◆ WORK ITEM ◆
Each record must appear in the answer exactly as it does in the data.

◆ EXTRACTED ENTRIES ◆
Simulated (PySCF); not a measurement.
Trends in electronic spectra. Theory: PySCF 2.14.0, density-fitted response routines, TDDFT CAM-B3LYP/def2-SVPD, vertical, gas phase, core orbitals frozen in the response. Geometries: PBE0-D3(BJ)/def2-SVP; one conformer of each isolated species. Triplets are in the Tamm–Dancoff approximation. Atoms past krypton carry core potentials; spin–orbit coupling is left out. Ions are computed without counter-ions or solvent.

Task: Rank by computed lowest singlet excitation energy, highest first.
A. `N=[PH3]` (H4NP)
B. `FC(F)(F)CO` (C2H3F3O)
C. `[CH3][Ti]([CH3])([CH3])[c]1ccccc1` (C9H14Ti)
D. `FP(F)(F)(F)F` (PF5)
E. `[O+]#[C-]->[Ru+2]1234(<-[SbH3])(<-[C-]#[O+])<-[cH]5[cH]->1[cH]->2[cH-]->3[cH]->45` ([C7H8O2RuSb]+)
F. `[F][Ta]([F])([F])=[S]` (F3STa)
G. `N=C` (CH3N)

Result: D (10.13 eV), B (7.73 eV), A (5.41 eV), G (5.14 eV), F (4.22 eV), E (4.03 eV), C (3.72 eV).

◆ RESULT ◆
Simulated (PySCF); not a measurement.
Trends in electronic spectra. Theory: PySCF 2.14.0, density-fitted response routines, TDDFT CAM-B3LYP/def2-SVPD, vertical, gas phase, core orbitals frozen in the response. Geometries: PBE0-D3(BJ)/def2-SVP; one conformer of each isolated species. Triplets are in the Tamm–Dancoff approximation. Atoms past krypton carry core potentials; spin–orbit coupling is left out. Ions are computed without counter-ions or solvent.

Task: Rank by computed lowest singlet excitation energy, highest first.
A. `N=[PH3]` (H4NP)
B. `FC(F)(F)CO` (C2H3F3O)
C. `[CH3][Ti]([CH3])([CH3])[c]1ccccc1` (C9H14Ti)
D. `FP(F)(F)(F)F` (PF5)
E. `[O+]#[C-]->[Ru+2]1234(<-[SbH3])(<-[C-]#[O+])<-[cH]5[cH]->1[cH]->2[cH-]->3[cH]->45` ([C7H8O2RuSb]+)
F. `[F][Ta]([F])([F])=[S]` (F3STa)
G. `N=C` (CH3N)

Result: D (10.13 eV), B (7.73 eV), A (5.41 eV), G (5.14 eV), F (4.22 eV), E (4.03 eV), C (3.72 eV).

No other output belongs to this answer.